ASSIGNED TASK: Only an exact, complete copy of the listing will serve as the answer.

GIVEN ENTRIES:
-=-=-
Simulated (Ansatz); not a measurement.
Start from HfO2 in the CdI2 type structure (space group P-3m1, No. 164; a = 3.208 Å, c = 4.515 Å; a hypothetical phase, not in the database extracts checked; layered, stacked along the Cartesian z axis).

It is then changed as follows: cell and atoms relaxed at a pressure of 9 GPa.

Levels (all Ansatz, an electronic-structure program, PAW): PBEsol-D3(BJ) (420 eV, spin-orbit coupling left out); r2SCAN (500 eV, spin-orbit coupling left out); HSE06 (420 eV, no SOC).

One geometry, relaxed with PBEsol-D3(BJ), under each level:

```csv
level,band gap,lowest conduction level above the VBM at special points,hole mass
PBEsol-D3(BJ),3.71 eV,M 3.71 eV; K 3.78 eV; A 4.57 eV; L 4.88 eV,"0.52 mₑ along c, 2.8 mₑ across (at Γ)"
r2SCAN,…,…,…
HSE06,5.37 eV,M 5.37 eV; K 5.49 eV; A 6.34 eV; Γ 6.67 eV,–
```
-=-=-

EXERCISE RESULT:
Simulated (Ansatz); not a measurement.
Start from HfO2 in the CdI2 type structure (space group P-3m1, No. 164; a = 3.208 Å, c = 4.515 Å; a hypothetical phase, not in the database extracts checked; layered, stacked along the Cartesian z axis).

It is then changed as follows: cell and atoms relaxed at a pressure of 9 GPa.

Levels (all Ansatz, an electronic-structure program, PAW): PBEsol-D3(BJ) (420 eV, spin-orbit coupling left out); r2SCAN (500 eV, spin-orbit coupling left out); HSE06 (420 eV, no SOC).

One geometry, relaxed with PBEsol-D3(BJ), under each level:

```csv
level,band gap,lowest conduction level above the VBM at special points,hole mass
PBEsol-D3(BJ),3.71 eV,M 3.71 eV; K 3.78 eV; A 4.57 eV; L 4.88 eV,"0.52 mₑ along c, 2.8 mₑ across (at Γ)"
r2SCAN,…,…,…
HSE06,5.37 eV,M 5.37 eV; K 5.49 eV; A 6.34 eV; Γ 6.67 eV,–
```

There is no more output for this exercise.